■ Data under study
※
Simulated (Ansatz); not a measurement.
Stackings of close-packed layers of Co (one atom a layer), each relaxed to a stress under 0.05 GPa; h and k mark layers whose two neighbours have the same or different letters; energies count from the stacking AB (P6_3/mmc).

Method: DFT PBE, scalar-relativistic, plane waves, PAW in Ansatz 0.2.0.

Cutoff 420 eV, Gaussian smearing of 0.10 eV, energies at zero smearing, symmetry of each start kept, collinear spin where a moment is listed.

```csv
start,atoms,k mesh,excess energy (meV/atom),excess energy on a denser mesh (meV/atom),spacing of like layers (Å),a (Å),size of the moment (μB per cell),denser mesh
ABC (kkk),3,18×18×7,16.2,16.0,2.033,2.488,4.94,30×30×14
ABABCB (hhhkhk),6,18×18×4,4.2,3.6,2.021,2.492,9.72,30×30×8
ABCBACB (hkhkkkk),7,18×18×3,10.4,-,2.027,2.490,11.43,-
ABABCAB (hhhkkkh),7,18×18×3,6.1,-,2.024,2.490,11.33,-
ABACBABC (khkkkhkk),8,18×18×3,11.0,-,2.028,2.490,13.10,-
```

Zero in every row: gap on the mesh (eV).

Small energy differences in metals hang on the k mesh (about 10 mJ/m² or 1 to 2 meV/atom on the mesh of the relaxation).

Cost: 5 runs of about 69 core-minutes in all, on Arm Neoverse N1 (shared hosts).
※

■ Assigned task
Here the job is to set down exactly the lines of the material above that fall between the one with "Zero in every row: gap on the mesh (eV)." and the one with "Small energy differences", inclusive, and nothing beyond them.

■ Task output
Zero in every row: gap on the mesh (eV).

Small energy differences in metals hang on the k mesh (about 10 mJ/m² or 1 to 2 meV/atom on the mesh of the relaxation).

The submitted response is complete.